-- -- --

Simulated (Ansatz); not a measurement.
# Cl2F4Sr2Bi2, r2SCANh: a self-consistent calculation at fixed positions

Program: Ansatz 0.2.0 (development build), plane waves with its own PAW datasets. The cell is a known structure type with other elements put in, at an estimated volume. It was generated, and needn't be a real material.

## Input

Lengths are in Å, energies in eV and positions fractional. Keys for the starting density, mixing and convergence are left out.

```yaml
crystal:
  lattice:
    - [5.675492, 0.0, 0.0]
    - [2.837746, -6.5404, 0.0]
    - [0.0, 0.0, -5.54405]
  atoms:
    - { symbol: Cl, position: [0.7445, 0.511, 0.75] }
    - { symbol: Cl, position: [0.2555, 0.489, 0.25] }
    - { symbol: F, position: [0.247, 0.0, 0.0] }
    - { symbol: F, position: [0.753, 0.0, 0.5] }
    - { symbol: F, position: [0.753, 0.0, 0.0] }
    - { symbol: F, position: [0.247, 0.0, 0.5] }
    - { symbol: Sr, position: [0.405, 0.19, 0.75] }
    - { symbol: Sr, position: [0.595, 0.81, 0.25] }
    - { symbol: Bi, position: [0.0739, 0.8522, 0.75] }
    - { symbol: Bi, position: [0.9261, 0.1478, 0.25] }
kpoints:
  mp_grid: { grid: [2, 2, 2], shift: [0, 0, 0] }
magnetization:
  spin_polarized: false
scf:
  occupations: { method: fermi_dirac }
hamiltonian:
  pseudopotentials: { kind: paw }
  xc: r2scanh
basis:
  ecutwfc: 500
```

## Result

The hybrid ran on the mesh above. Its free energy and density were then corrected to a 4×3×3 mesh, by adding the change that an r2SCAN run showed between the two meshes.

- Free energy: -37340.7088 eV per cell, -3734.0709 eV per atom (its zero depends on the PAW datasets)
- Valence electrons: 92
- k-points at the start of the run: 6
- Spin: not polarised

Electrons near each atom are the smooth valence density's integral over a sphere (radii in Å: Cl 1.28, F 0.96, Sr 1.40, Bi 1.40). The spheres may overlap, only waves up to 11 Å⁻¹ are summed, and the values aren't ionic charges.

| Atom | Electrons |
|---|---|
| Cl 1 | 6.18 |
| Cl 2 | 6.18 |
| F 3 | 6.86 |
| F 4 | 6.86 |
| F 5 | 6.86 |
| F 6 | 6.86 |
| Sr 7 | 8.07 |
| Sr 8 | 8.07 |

-- -- --

WORK ORDER: All lines above from the line with "- Free energy: -37340.7088" through the line with "Sr 7 | 8.07 |", both included, are to be set down exactly, with nothing else.

EXERCISE OUTPUT:
- Free energy: -37340.7088 eV per cell, -3734.0709 eV per atom (its zero depends on the PAW datasets)
- Valence electrons: 92
- k-points at the start of the run: 6
- Spin: not polarised

Electrons near each atom are the smooth valence density's integral over a sphere (radii in Å: Cl 1.28, F 0.96, Sr 1.40, Bi 1.40). The spheres may overlap, only waves up to 11 Å⁻¹ are summed, and the values aren't ionic charges.

| Atom | Electrons |
|---|---|
| Cl 1 | 6.18 |
| Cl 2 | 6.18 |
| F 3 | 6.86 |
| F 4 | 6.86 |
| F 5 | 6.86 |
| F 6 | 6.86 |
| Sr 7 | 8.07 |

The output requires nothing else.